——
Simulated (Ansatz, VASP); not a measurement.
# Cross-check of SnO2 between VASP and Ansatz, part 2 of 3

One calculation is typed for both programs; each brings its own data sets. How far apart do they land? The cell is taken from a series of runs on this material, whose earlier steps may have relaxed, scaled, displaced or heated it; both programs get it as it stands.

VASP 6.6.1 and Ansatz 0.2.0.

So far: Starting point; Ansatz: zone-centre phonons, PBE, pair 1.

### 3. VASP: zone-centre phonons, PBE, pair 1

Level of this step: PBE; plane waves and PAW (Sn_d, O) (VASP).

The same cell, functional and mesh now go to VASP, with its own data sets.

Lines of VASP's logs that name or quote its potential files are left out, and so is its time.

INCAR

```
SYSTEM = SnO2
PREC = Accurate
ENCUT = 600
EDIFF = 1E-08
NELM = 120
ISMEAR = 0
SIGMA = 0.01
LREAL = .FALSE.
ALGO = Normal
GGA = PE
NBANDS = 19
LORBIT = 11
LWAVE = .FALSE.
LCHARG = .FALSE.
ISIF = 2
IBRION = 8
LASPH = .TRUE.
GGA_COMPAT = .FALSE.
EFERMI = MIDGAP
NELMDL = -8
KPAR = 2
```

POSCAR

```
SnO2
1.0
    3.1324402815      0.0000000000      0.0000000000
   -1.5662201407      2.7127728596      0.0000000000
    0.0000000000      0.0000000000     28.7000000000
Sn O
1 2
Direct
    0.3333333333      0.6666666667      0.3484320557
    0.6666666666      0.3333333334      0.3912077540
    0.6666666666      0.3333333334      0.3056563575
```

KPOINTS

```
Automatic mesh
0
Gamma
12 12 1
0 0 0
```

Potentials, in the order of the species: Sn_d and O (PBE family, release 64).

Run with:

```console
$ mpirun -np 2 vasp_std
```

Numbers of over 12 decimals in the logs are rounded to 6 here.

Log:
——

• _WORK REQUEST_
Using only the entries above, output the line with "So far: Starting", the line with "Lines of VASP's", and all lines between them, exactly as they stand.

• _TASK OUTPUT_
So far: Starting point; Ansatz: zone-centre phonons, PBE, pair 1.

### 3. VASP: zone-centre phonons, PBE, pair 1

Level of this step: PBE; plane waves and PAW (Sn_d, O) (VASP).

The same cell, functional and mesh now go to VASP, with its own data sets.

Lines of VASP's logs that name or quote its potential files are left out, and so is its time.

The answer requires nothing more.